[Opening PROVIDED DATA section]

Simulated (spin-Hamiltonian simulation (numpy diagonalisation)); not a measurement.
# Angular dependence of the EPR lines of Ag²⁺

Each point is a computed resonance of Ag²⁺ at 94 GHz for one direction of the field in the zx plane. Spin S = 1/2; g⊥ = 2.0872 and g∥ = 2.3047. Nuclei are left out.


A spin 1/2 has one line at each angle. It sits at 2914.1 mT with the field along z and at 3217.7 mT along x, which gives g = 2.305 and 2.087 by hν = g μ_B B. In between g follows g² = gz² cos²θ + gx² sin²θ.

[Closing PROVIDED DATA section]

§ **WORK TASK**: Retype every line above with nothing changed.

§ **EXPECTED ANSWER**:
Simulated (spin-Hamiltonian simulation (numpy diagonalisation)); not a measurement.
# Angular dependence of the EPR lines of Ag²⁺

Each point is a computed resonance of Ag²⁺ at 94 GHz for one direction of the field in the zx plane. Spin S = 1/2; g⊥ = 2.0872 and g∥ = 2.3047. Nuclei are left out.


A spin 1/2 has one line at each angle. It sits at 2914.1 mT with the field along z and at 3217.7 mT along x, which gives g = 2.305 and 2.087 by hν = g μ_B B. In between g follows g² = gz² cos²θ + gx² sin²θ.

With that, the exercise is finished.